## Work item
Reproduce all the entries precisely.

*** Begin section ***
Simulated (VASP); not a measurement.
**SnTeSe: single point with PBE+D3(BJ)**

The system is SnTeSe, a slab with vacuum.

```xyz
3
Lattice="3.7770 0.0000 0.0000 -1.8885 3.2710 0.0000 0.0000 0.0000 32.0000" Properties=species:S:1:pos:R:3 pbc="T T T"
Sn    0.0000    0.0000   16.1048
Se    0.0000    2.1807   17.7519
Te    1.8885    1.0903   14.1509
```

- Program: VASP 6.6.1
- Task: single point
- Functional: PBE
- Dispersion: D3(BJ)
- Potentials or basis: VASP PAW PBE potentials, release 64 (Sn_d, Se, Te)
*** End section ***

## Task answer
Simulated (VASP); not a measurement.
**SnTeSe: single point with PBE+D3(BJ)**

The system is SnTeSe, a slab with vacuum.

```xyz
3
Lattice="3.7770 0.0000 0.0000 -1.8885 3.2710 0.0000 0.0000 0.0000 32.0000" Properties=species:S:1:pos:R:3 pbc="T T T"
Sn    0.0000    0.0000   16.1048
Se    0.0000    2.1807   17.7519
Te    1.8885    1.0903   14.1509
```

- Program: VASP 6.6.1
- Task: single point
- Functional: PBE
- Dispersion: D3(BJ)
- Potentials or basis: VASP PAW PBE potentials, release 64 (Sn_d, Se, Te)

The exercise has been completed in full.